_Provided records_.

*** Begin section ***

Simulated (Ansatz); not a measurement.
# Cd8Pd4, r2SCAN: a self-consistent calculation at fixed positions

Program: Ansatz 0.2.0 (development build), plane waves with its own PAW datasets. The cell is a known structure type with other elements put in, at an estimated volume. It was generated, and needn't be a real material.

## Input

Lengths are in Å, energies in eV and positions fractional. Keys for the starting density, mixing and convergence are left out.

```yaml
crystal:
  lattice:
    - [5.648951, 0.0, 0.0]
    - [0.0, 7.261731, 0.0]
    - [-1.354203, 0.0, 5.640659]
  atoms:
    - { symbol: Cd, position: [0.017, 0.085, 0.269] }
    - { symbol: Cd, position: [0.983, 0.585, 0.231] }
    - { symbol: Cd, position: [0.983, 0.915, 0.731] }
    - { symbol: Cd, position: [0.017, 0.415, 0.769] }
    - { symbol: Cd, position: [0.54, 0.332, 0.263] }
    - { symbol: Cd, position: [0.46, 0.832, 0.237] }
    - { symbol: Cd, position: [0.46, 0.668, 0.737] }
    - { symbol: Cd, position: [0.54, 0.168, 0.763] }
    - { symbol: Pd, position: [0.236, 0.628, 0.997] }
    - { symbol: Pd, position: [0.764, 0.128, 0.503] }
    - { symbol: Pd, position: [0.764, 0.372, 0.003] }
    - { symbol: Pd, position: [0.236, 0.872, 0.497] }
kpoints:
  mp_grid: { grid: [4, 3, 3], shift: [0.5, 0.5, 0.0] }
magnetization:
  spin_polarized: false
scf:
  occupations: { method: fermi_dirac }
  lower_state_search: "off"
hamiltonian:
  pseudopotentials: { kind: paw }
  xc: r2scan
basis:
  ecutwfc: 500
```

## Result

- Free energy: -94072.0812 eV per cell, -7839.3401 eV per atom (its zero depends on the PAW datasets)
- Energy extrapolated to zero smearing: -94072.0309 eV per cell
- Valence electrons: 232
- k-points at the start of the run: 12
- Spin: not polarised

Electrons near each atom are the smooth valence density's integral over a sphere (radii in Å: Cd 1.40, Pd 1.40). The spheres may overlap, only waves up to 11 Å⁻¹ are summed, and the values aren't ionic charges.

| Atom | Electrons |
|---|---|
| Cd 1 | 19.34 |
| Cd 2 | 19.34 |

*** End section ***

Copy exactly the lines from the top of the entries through the line with "1 | 19.34 |" in it, please, keeping both ends and adding nothing.

Simulated (Ansatz); not a measurement.
# Cd8Pd4, r2SCAN: a self-consistent calculation at fixed positions

Program: Ansatz 0.2.0 (development build), plane waves with its own PAW datasets. The cell is a known structure type with other elements put in, at an estimated volume. It was generated, and needn't be a real material.

## Input

Lengths are in Å, energies in eV and positions fractional. Keys for the starting density, mixing and convergence are left out.

```yaml
crystal:
  lattice:
    - [5.648951, 0.0, 0.0]
    - [0.0, 7.261731, 0.0]
    - [-1.354203, 0.0, 5.640659]
  atoms:
    - { symbol: Cd, position: [0.017, 0.085, 0.269] }
    - { symbol: Cd, position: [0.983, 0.585, 0.231] }
    - { symbol: Cd, position: [0.983, 0.915, 0.731] }
    - { symbol: Cd, position: [0.017, 0.415, 0.769] }
    - { symbol: Cd, position: [0.54, 0.332, 0.263] }
    - { symbol: Cd, position: [0.46, 0.832, 0.237] }
    - { symbol: Cd, position: [0.46, 0.668, 0.737] }
    - { symbol: Cd, position: [0.54, 0.168, 0.763] }
    - { symbol: Pd, position: [0.236, 0.628, 0.997] }
    - { symbol: Pd, position: [0.764, 0.128, 0.503] }
    - { symbol: Pd, position: [0.764, 0.372, 0.003] }
    - { symbol: Pd, position: [0.236, 0.872, 0.497] }
kpoints:
  mp_grid: { grid: [4, 3, 3], shift: [0.5, 0.5, 0.0] }
magnetization:
  spin_polarized: false
scf:
  occupations: { method: fermi_dirac }
  lower_state_search: "off"
hamiltonian:
  pseudopotentials: { kind: paw }
  xc: r2scan
basis:
  ecutwfc: 500
```

## Result

- Free energy: -94072.0812 eV per cell, -7839.3401 eV per atom (its zero depends on the PAW datasets)
- Energy extrapolated to zero smearing: -94072.0309 eV per cell
- Valence electrons: 232
- k-points at the start of the run: 12
- Spin: not polarised

Electrons near each atom are the smooth valence density's integral over a sphere (radii in Å: Cd 1.40, Pd 1.40). The spheres may overlap, only waves up to 11 Å⁻¹ are summed, and the values aren't ionic charges.

| Atom | Electrons |
|---|---|
| Cd 1 | 19.34 |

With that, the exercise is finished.